**Assigned task**
Please return only the lines from the one holding "# MgH₂O₂: electron bands" through the one holding "Direct, 3.36 eV.", exactly as they appear in the records below, both ends included.

**Extracted material**
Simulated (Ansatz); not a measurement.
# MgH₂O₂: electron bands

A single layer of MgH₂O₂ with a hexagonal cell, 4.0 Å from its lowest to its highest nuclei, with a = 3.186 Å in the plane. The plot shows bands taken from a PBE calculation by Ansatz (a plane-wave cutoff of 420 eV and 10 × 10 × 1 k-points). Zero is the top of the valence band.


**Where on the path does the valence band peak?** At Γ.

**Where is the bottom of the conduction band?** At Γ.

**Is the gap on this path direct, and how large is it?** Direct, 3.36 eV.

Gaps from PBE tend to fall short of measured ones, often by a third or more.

**Problem solution**
# MgH₂O₂: electron bands

A single layer of MgH₂O₂ with a hexagonal cell, 4.0 Å from its lowest to its highest nuclei, with a = 3.186 Å in the plane. The plot shows bands taken from a PBE calculation by Ansatz (a plane-wave cutoff of 420 eV and 10 × 10 × 1 k-points). Zero is the top of the valence band.


**Where on the path does the valence band peak?** At Γ.

**Where is the bottom of the conduction band?** At Γ.

**Is the gap on this path direct, and how large is it?** Direct, 3.36 eV.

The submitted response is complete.